◆ WORK ORDER: Write out each line of the material below exactly as given.

--- INFORMATION PROVIDED Enclosed Below ---
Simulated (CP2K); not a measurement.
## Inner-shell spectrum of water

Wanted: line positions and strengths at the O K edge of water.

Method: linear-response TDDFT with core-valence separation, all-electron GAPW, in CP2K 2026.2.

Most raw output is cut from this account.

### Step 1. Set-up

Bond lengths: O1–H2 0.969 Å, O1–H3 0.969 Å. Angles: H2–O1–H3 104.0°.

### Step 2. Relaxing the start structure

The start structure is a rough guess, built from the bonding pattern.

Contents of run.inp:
--- End of Enclosed INFORMATION PROVIDED ---

◆ YOUR RESPONSE:
Simulated (CP2K); not a measurement.
## Inner-shell spectrum of water

Wanted: line positions and strengths at the O K edge of water.

Method: linear-response TDDFT with core-valence separation, all-electron GAPW, in CP2K 2026.2.

Most raw output is cut from this account.

### Step 1. Set-up

Bond lengths: O1–H2 0.969 Å, O1–H3 0.969 Å. Angles: H2–O1–H3 104.0°.

### Step 2. Relaxing the start structure

The start structure is a rough guess, built from the bonding pattern.

Contents of run.inp:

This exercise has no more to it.